— Extracted material —
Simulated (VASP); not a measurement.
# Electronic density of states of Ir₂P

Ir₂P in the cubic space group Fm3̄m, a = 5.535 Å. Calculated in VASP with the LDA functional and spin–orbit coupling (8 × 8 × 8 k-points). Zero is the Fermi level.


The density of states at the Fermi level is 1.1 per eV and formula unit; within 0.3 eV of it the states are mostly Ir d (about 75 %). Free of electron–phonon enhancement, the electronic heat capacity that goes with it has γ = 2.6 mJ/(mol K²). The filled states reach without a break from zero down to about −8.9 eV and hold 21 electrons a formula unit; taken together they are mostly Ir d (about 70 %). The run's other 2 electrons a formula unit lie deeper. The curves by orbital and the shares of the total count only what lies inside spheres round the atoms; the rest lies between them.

— Brief —
Set every entry down once more, exactly as written above.

— Answer box —
Simulated (VASP); not a measurement.
# Electronic density of states of Ir₂P

Ir₂P in the cubic space group Fm3̄m, a = 5.535 Å. Calculated in VASP with the LDA functional and spin–orbit coupling (8 × 8 × 8 k-points). Zero is the Fermi level.


The density of states at the Fermi level is 1.1 per eV and formula unit; within 0.3 eV of it the states are mostly Ir d (about 75 %). Free of electron–phonon enhancement, the electronic heat capacity that goes with it has γ = 2.6 mJ/(mol K²). The filled states reach without a break from zero down to about −8.9 eV and hold 21 electrons a formula unit; taken together they are mostly Ir d (about 70 %). The run's other 2 electrons a formula unit lie deeper. The curves by orbital and the shares of the total count only what lies inside spheres round the atoms; the rest lies between them.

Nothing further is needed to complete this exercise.